→ **Work instruction**:
Take the data below and copy exactly the lines starting at the one with "## MgAgCl3: relaxing a made-up structure" and finishing at the one with "structure for MgAgCl3**", both included.

→ **Raw data**:
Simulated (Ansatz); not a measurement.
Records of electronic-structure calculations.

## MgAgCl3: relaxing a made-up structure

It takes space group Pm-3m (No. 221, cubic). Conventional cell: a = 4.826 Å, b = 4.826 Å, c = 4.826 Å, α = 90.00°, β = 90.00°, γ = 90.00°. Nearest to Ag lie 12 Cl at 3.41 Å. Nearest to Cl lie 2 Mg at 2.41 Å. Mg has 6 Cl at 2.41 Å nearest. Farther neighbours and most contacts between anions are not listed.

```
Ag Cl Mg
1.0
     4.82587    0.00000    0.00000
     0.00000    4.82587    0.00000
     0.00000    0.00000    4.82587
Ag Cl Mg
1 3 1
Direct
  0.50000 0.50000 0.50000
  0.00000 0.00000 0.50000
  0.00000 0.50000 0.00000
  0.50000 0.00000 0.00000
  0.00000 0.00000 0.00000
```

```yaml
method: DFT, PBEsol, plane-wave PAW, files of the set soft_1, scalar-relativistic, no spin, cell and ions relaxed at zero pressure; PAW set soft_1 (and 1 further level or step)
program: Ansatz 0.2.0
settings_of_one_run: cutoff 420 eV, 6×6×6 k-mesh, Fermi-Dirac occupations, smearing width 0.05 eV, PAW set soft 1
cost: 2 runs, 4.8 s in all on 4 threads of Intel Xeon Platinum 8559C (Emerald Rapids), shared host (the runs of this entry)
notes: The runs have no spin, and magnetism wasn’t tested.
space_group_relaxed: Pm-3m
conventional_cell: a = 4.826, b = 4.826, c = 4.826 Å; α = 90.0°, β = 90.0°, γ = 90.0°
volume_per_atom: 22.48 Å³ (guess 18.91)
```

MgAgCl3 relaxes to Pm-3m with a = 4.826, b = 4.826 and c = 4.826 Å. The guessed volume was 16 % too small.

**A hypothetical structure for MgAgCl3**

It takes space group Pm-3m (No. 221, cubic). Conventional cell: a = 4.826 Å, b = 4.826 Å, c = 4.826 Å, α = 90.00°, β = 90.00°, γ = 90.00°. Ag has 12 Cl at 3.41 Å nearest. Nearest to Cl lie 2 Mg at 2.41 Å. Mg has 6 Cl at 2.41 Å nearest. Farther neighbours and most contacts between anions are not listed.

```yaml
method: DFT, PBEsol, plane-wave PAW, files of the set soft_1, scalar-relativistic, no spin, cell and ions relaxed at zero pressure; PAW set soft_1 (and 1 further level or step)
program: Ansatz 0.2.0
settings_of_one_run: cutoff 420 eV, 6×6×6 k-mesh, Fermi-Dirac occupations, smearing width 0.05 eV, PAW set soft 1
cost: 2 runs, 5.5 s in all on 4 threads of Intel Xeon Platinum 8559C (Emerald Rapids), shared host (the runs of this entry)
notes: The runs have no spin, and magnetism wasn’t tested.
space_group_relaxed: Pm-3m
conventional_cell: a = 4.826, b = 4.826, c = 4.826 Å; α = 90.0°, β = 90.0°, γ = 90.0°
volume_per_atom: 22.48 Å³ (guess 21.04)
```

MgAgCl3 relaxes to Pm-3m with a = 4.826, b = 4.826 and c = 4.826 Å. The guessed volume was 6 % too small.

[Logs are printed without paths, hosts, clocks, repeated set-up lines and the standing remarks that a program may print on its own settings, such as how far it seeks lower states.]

→ **Answer area**:
## MgAgCl3: relaxing a made-up structure

It takes space group Pm-3m (No. 221, cubic). Conventional cell: a = 4.826 Å, b = 4.826 Å, c = 4.826 Å, α = 90.00°, β = 90.00°, γ = 90.00°. Nearest to Ag lie 12 Cl at 3.41 Å. Nearest to Cl lie 2 Mg at 2.41 Å. Mg has 6 Cl at 2.41 Å nearest. Farther neighbours and most contacts between anions are not listed.

```
Ag Cl Mg
1.0
     4.82587    0.00000    0.00000
     0.00000    4.82587    0.00000
     0.00000    0.00000    4.82587
Ag Cl Mg
1 3 1
Direct
  0.50000 0.50000 0.50000
  0.00000 0.00000 0.50000
  0.00000 0.50000 0.00000
  0.50000 0.00000 0.00000
  0.00000 0.00000 0.00000
```

```yaml
method: DFT, PBEsol, plane-wave PAW, files of the set soft_1, scalar-relativistic, no spin, cell and ions relaxed at zero pressure; PAW set soft_1 (and 1 further level or step)
program: Ansatz 0.2.0
settings_of_one_run: cutoff 420 eV, 6×6×6 k-mesh, Fermi-Dirac occupations, smearing width 0.05 eV, PAW set soft 1
cost: 2 runs, 4.8 s in all on 4 threads of Intel Xeon Platinum 8559C (Emerald Rapids), shared host (the runs of this entry)
notes: The runs have no spin, and magnetism wasn’t tested.
space_group_relaxed: Pm-3m
conventional_cell: a = 4.826, b = 4.826, c = 4.826 Å; α = 90.0°, β = 90.0°, γ = 90.0°
volume_per_atom: 22.48 Å³ (guess 18.91)
```

MgAgCl3 relaxes to Pm-3m with a = 4.826, b = 4.826 and c = 4.826 Å. The guessed volume was 16 % too small.

**A hypothetical structure for MgAgCl3**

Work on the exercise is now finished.